## Task item
The data must be given again in full, with no line altered.

## Data provided
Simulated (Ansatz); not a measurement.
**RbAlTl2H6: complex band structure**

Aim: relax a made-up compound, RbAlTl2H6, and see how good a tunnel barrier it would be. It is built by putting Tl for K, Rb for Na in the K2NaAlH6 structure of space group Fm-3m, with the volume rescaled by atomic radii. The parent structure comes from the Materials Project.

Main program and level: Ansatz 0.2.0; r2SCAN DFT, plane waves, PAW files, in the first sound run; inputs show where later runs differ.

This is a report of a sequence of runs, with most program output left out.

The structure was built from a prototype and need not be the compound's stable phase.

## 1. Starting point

## Answer box
Simulated (Ansatz); not a measurement.
**RbAlTl2H6: complex band structure**

Aim: relax a made-up compound, RbAlTl2H6, and see how good a tunnel barrier it would be. It is built by putting Tl for K, Rb for Na in the K2NaAlH6 structure of space group Fm-3m, with the volume rescaled by atomic radii. The parent structure comes from the Materials Project.

Main program and level: Ansatz 0.2.0; r2SCAN DFT, plane waves, PAW files, in the first sound run; inputs show where later runs differ.

This is a report of a sequence of runs, with most program output left out.

The structure was built from a prototype and need not be the compound's stable phase.

## 1. Starting point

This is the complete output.